- _Work order_: Set every line of the listing down again, keeping it identical.

++++++

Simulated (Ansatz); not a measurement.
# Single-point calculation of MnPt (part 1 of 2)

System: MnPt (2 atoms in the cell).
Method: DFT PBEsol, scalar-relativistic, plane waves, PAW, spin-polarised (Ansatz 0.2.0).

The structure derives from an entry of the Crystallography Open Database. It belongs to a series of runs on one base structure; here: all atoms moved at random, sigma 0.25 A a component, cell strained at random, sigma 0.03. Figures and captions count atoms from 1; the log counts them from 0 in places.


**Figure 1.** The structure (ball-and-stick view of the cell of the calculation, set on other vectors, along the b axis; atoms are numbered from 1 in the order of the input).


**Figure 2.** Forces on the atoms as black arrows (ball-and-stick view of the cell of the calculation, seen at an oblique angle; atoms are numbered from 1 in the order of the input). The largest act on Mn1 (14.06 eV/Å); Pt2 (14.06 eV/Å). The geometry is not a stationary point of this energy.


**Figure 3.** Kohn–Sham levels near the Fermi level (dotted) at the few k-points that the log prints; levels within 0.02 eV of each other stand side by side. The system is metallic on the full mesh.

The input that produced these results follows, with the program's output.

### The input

++++++

- _Answer box_:
Simulated (Ansatz); not a measurement.
# Single-point calculation of MnPt (part 1 of 2)

System: MnPt (2 atoms in the cell).
Method: DFT PBEsol, scalar-relativistic, plane waves, PAW, spin-polarised (Ansatz 0.2.0).

The structure derives from an entry of the Crystallography Open Database. It belongs to a series of runs on one base structure; here: all atoms moved at random, sigma 0.25 A a component, cell strained at random, sigma 0.03. Figures and captions count atoms from 1; the log counts them from 0 in places.


**Figure 1.** The structure (ball-and-stick view of the cell of the calculation, set on other vectors, along the b axis; atoms are numbered from 1 in the order of the input).


**Figure 2.** Forces on the atoms as black arrows (ball-and-stick view of the cell of the calculation, seen at an oblique angle; atoms are numbered from 1 in the order of the input). The largest act on Mn1 (14.06 eV/Å); Pt2 (14.06 eV/Å). The geometry is not a stationary point of this energy.


**Figure 3.** Kohn–Sham levels near the Fermi level (dotted) at the few k-points that the log prints; levels within 0.02 eV of each other stand side by side. The system is metallic on the full mesh.

The input that produced these results follows, with the program's output.

### The input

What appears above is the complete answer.